§ EXCERPTED DATA:
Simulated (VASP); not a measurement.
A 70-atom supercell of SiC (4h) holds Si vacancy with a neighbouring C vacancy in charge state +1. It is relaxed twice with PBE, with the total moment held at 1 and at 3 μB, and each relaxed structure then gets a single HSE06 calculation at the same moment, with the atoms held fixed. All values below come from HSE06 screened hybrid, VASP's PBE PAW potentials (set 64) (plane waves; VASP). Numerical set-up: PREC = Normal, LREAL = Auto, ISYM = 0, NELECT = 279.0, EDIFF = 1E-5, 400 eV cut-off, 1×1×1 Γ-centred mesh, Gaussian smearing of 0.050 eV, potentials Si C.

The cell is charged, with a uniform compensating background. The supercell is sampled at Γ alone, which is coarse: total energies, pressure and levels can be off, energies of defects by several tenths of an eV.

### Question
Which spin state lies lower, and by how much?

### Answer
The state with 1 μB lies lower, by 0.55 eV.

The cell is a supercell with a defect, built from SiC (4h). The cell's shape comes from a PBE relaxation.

§ REQUIREMENT:
Return the listing in full, matching each word exactly.

§ RESPONSE BOX:
Simulated (VASP); not a measurement.
A 70-atom supercell of SiC (4h) holds Si vacancy with a neighbouring C vacancy in charge state +1. It is relaxed twice with PBE, with the total moment held at 1 and at 3 μB, and each relaxed structure then gets a single HSE06 calculation at the same moment, with the atoms held fixed. All values below come from HSE06 screened hybrid, VASP's PBE PAW potentials (set 64) (plane waves; VASP). Numerical set-up: PREC = Normal, LREAL = Auto, ISYM = 0, NELECT = 279.0, EDIFF = 1E-5, 400 eV cut-off, 1×1×1 Γ-centred mesh, Gaussian smearing of 0.050 eV, potentials Si C.

The cell is charged, with a uniform compensating background. The supercell is sampled at Γ alone, which is coarse: total energies, pressure and levels can be off, energies of defects by several tenths of an eV.

### Question
Which spin state lies lower, and by how much?

### Answer
The state with 1 μB lies lower, by 0.55 eV.

The cell is a supercell with a defect, built from SiC (4h). The cell's shape comes from a PBE relaxation.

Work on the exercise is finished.